▸ Work item:
Please reproduce every record, keeping each one exactly as written.

*** Opening of Information provided ***

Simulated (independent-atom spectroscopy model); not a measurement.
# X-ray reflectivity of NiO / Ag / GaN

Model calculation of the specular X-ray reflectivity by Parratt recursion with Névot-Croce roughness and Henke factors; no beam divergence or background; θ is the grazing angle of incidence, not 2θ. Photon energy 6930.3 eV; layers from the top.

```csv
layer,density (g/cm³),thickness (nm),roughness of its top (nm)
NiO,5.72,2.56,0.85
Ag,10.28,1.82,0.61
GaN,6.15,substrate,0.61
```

*** Close of Information provided ***

▸ Task answer:
Simulated (independent-atom spectroscopy model); not a measurement.
# X-ray reflectivity of NiO / Ag / GaN

Model calculation of the specular X-ray reflectivity by Parratt recursion with Névot-Croce roughness and Henke factors; no beam divergence or background; θ is the grazing angle of incidence, not 2θ. Photon energy 6930.3 eV; layers from the top.

```csv
layer,density (g/cm³),thickness (nm),roughness of its top (nm)
NiO,5.72,2.56,0.85
Ag,10.28,1.82,0.61
GaN,6.15,substrate,0.61
```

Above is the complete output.